- ASSIGNMENT: Reply with each record repeated exactly.

- INFORMATION GIVEN:
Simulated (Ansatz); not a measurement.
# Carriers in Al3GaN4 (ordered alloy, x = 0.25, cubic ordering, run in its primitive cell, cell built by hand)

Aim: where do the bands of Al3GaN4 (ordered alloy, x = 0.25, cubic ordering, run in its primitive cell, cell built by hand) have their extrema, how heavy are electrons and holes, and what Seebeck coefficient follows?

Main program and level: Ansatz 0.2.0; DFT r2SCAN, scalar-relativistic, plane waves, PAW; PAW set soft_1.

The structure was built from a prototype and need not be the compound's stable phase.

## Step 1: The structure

- RESPONSE BOX:
Simulated (Ansatz); not a measurement.
# Carriers in Al3GaN4 (ordered alloy, x = 0.25, cubic ordering, run in its primitive cell, cell built by hand)

Aim: where do the bands of Al3GaN4 (ordered alloy, x = 0.25, cubic ordering, run in its primitive cell, cell built by hand) have their extrema, how heavy are electrons and holes, and what Seebeck coefficient follows?

Main program and level: Ansatz 0.2.0; DFT r2SCAN, scalar-relativistic, plane waves, PAW; PAW set soft_1.

The structure was built from a prototype and need not be the compound's stable phase.

## Step 1: The structure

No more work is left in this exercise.